## Work item
Repeat exactly the lines from the first line of the records through the line containing "## How much", and nothing more.

## Material supplied
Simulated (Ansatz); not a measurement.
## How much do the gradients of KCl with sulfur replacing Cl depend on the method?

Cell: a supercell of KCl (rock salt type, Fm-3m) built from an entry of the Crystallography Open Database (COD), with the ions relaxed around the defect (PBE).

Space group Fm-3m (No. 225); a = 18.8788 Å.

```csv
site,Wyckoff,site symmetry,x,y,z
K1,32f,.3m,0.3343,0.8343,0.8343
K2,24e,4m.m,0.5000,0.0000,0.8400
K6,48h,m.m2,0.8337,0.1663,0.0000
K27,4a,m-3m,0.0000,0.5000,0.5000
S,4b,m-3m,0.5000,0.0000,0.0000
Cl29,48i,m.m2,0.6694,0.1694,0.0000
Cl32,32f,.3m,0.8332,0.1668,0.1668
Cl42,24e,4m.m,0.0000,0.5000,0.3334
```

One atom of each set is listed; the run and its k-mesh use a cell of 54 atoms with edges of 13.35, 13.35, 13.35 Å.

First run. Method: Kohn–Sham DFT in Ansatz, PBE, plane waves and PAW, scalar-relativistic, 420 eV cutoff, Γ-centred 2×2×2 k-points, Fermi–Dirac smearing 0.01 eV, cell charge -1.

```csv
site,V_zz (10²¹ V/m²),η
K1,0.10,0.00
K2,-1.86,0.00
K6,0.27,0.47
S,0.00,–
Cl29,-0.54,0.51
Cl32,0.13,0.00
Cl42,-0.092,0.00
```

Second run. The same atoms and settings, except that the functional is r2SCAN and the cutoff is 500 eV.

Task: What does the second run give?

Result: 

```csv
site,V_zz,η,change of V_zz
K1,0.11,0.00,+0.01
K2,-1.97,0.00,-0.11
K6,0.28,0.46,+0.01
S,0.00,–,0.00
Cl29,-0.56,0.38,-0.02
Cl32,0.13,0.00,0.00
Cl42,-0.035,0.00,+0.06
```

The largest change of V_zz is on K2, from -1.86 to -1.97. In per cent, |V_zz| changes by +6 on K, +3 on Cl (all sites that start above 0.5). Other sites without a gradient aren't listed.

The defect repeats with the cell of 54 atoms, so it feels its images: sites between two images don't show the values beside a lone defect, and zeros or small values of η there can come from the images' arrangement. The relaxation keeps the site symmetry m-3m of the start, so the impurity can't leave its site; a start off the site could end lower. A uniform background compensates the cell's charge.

## Written reply
Simulated (Ansatz); not a measurement.
## How much do the gradients of KCl with sulfur replacing Cl depend on the method?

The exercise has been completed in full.